■ **Activity**
Reproduce precisely the lines between the start of the data below and the line with "- largest component", both included.

■ **Data for review**
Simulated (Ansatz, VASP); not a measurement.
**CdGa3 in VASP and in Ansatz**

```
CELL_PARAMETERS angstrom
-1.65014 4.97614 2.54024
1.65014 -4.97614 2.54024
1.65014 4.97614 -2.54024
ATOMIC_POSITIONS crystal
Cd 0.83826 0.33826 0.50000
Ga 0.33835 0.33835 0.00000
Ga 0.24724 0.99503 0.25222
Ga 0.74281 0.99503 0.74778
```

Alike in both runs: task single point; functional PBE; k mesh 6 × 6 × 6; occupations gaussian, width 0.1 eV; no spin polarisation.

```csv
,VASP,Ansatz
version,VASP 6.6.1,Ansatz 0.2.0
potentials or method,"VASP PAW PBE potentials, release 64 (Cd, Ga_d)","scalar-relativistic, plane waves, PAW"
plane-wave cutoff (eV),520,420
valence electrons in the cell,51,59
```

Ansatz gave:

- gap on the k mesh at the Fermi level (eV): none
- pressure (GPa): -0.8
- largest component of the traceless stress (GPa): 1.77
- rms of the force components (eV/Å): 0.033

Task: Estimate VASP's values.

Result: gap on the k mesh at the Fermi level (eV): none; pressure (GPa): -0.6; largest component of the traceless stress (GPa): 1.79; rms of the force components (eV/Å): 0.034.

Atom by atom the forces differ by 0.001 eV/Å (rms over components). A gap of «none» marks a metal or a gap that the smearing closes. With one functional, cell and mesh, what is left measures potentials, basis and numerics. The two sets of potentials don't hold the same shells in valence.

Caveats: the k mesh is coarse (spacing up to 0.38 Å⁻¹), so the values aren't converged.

■ **Task answer**
Simulated (Ansatz, VASP); not a measurement.
**CdGa3 in VASP and in Ansatz**

```
CELL_PARAMETERS angstrom
-1.65014 4.97614 2.54024
1.65014 -4.97614 2.54024
1.65014 4.97614 -2.54024
ATOMIC_POSITIONS crystal
Cd 0.83826 0.33826 0.50000
Ga 0.33835 0.33835 0.00000
Ga 0.24724 0.99503 0.25222
Ga 0.74281 0.99503 0.74778
```

Alike in both runs: task single point; functional PBE; k mesh 6 × 6 × 6; occupations gaussian, width 0.1 eV; no spin polarisation.

```csv
,VASP,Ansatz
version,VASP 6.6.1,Ansatz 0.2.0
potentials or method,"VASP PAW PBE potentials, release 64 (Cd, Ga_d)","scalar-relativistic, plane waves, PAW"
plane-wave cutoff (eV),520,420
valence electrons in the cell,51,59
```

Ansatz gave:

- gap on the k mesh at the Fermi level (eV): none
- pressure (GPa): -0.8
- largest component of the traceless stress (GPa): 1.77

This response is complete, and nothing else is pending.